__ACTION ITEM__.
In this exercise, every entry below is to be reproduced word for word.

__EXTRACTED ENTRIES__.
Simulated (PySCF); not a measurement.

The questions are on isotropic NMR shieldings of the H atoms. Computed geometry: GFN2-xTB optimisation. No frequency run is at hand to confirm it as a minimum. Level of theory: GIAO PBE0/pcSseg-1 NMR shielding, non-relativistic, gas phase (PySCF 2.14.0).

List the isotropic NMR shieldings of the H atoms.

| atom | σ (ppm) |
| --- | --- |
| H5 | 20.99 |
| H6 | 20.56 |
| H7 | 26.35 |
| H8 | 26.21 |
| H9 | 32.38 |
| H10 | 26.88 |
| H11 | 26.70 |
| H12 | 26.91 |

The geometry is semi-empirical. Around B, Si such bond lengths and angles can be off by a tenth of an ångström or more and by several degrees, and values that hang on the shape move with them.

__YOUR RESPONSE__.
Simulated (PySCF); not a measurement.

The questions are on isotropic NMR shieldings of the H atoms. Computed geometry: GFN2-xTB optimisation. No frequency run is at hand to confirm it as a minimum. Level of theory: GIAO PBE0/pcSseg-1 NMR shielding, non-relativistic, gas phase (PySCF 2.14.0).

List the isotropic NMR shieldings of the H atoms.

| atom | σ (ppm) |
| --- | --- |
| H5 | 20.99 |
| H6 | 20.56 |
| H7 | 26.35 |
| H8 | 26.21 |
| H9 | 32.38 |
| H10 | 26.88 |
| H11 | 26.70 |
| H12 | 26.91 |

The geometry is semi-empirical. Around B, Si such bond lengths and angles can be off by a tenth of an ångström or more and by several degrees, and values that hang on the shape move with them.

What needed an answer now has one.